Set down each line of the listing exactly as it reads.

** Dataset entries follows **

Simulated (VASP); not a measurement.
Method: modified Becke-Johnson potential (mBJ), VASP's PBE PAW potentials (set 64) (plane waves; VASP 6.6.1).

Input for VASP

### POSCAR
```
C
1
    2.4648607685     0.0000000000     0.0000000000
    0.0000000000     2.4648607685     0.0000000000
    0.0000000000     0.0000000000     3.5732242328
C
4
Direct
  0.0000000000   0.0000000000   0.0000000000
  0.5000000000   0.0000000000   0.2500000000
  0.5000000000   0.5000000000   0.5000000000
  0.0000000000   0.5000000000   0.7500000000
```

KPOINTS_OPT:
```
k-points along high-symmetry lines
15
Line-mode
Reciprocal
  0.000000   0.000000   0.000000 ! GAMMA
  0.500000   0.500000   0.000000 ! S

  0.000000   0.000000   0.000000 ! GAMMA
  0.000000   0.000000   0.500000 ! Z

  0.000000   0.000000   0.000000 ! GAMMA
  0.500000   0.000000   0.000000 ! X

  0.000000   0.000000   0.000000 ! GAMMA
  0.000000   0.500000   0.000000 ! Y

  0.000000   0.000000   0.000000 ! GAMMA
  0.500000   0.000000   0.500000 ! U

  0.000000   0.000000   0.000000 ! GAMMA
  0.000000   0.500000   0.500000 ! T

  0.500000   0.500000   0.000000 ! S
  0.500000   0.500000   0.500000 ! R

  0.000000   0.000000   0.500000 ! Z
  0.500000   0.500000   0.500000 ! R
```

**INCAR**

** End of Dataset entries **

● Task answer:
Simulated (VASP); not a measurement.
Method: modified Becke-Johnson potential (mBJ), VASP's PBE PAW potentials (set 64) (plane waves; VASP 6.6.1).

Input for VASP

### POSCAR
```
C
1
    2.4648607685     0.0000000000     0.0000000000
    0.0000000000     2.4648607685     0.0000000000
    0.0000000000     0.0000000000     3.5732242328
C
4
Direct
  0.0000000000   0.0000000000   0.0000000000
  0.5000000000   0.0000000000   0.2500000000
  0.5000000000   0.5000000000   0.5000000000
  0.0000000000   0.5000000000   0.7500000000
```

KPOINTS_OPT:
```
k-points along high-symmetry lines
15
Line-mode
Reciprocal
  0.000000   0.000000   0.000000 ! GAMMA
  0.500000   0.500000   0.000000 ! S

  0.000000   0.000000   0.000000 ! GAMMA
  0.000000   0.000000   0.500000 ! Z

  0.000000   0.000000   0.000000 ! GAMMA
  0.500000   0.000000   0.000000 ! X

  0.000000   0.000000   0.000000 ! GAMMA
  0.000000   0.500000   0.000000 ! Y

  0.000000   0.000000   0.000000 ! GAMMA
  0.500000   0.000000   0.500000 ! U

  0.000000   0.000000   0.000000 ! GAMMA
  0.000000   0.500000   0.500000 ! T

  0.500000   0.500000   0.000000 ! S
  0.500000   0.500000   0.500000 ! R

  0.000000   0.000000   0.500000 ! Z
  0.500000   0.500000   0.500000 ! R
```

**INCAR**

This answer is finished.